◇ ◇ ◇ ◇ ◇

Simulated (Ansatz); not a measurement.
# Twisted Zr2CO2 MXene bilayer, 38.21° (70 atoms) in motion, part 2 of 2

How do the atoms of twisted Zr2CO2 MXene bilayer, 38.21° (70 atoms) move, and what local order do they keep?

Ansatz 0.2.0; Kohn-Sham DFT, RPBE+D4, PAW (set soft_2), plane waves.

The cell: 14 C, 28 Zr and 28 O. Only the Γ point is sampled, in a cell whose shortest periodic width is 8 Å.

◇ ◇ ◇ ◇ ◇

REQUIREMENT: Return every record above exactly as written.

RESPONSE BOX:
Simulated (Ansatz); not a measurement.
# Twisted Zr2CO2 MXene bilayer, 38.21° (70 atoms) in motion, part 2 of 2

How do the atoms of twisted Zr2CO2 MXene bilayer, 38.21° (70 atoms) move, and what local order do they keep?

Ansatz 0.2.0; Kohn-Sham DFT, RPBE+D4, PAW (set soft_2), plane waves.

The cell: 14 C, 28 Zr and 28 O. Only the Γ point is sampled, in a cell whose shortest periodic width is 8 Å.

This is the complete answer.